### Given data
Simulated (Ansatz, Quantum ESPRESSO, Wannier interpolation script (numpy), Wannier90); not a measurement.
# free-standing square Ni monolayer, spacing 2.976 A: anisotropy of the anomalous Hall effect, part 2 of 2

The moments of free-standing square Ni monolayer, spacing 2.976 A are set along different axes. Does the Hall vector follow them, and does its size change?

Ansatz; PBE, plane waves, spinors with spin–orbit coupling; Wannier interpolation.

### Exercise
Every entry shown above should be written out again without a single difference.

### Exercise answer
Simulated (Ansatz, Quantum ESPRESSO, Wannier interpolation script (numpy), Wannier90); not a measurement.
# free-standing square Ni monolayer, spacing 2.976 A: anisotropy of the anomalous Hall effect, part 2 of 2

The moments of free-standing square Ni monolayer, spacing 2.976 A are set along different axes. Does the Hall vector follow them, and does its size change?

Ansatz; PBE, plane waves, spinors with spin–orbit coupling; Wannier interpolation.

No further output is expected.